From the listing below, copy only the lines running from the line that contains "Question: Can the" to the line that contains "Answer: The run", both included.

★ ★ ★ ★ ★ ★ ★

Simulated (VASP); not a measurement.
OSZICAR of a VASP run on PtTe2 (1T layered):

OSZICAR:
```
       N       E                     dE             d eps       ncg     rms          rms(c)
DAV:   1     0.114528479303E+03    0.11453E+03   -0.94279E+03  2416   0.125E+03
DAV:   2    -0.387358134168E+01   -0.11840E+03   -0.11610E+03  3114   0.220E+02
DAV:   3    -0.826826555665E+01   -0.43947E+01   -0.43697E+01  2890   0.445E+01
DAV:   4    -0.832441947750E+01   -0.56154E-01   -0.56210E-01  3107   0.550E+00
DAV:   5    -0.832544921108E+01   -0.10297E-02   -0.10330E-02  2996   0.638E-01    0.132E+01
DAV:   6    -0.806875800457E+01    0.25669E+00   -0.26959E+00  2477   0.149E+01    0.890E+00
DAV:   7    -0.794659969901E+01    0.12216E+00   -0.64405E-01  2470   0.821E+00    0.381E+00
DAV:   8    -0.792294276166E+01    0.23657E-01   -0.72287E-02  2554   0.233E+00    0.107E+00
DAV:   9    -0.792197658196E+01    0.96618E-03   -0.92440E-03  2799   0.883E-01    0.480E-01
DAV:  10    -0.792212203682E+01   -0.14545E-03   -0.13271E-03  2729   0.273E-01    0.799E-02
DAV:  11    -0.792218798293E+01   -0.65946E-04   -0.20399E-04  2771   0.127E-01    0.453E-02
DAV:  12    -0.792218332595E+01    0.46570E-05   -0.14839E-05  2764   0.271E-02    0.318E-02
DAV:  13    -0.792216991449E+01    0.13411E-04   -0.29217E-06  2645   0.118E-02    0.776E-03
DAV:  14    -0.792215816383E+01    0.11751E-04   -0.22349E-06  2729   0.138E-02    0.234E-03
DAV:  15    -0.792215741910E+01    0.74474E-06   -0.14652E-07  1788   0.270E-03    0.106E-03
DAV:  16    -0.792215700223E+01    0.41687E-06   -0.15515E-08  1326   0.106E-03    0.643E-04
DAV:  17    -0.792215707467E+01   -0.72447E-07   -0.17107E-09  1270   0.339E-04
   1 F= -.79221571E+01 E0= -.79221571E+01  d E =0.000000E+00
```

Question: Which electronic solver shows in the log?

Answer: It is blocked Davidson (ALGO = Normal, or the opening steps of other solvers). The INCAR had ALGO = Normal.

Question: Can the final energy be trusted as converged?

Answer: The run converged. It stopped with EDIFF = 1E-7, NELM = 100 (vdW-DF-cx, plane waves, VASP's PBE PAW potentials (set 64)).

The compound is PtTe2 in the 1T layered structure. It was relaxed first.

★ ★ ★ ★ ★ ★ ★

YOUR SOLUTION:
Question: Can the final energy be trusted as converged?

Answer: The run converged. It stopped with EDIFF = 1E-7, NELM = 100 (vdW-DF-cx, plane waves, VASP's PBE PAW potentials (set 64)).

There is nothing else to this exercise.